════════
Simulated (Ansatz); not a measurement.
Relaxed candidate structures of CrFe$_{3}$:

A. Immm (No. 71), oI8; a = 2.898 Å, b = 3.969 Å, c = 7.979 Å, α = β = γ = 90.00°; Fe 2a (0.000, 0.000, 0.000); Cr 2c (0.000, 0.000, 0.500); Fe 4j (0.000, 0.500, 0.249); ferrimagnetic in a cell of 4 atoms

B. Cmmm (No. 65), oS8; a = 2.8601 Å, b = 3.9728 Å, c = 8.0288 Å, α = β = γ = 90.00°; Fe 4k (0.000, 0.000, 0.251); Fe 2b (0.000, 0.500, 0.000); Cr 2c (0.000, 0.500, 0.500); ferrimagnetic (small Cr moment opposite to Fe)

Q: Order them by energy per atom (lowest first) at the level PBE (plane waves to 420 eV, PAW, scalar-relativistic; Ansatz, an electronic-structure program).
════════

> _Work task_
What you return should be the records above, repeated exactly.

> _Written solution_
Simulated (Ansatz); not a measurement.
Relaxed candidate structures of CrFe$_{3}$:

A. Immm (No. 71), oI8; a = 2.898 Å, b = 3.969 Å, c = 7.979 Å, α = β = γ = 90.00°; Fe 2a (0.000, 0.000, 0.000); Cr 2c (0.000, 0.000, 0.500); Fe 4j (0.000, 0.500, 0.249); ferrimagnetic in a cell of 4 atoms

B. Cmmm (No. 65), oS8; a = 2.8601 Å, b = 3.9728 Å, c = 8.0288 Å, α = β = γ = 90.00°; Fe 4k (0.000, 0.000, 0.251); Fe 2b (0.000, 0.500, 0.000); Cr 2c (0.000, 0.500, 0.500); ferrimagnetic (small Cr moment opposite to Fe)

Q: Order them by energy per atom (lowest first) at the level PBE (plane waves to 420 eV, PAW, scalar-relativistic; Ansatz, an electronic-structure program).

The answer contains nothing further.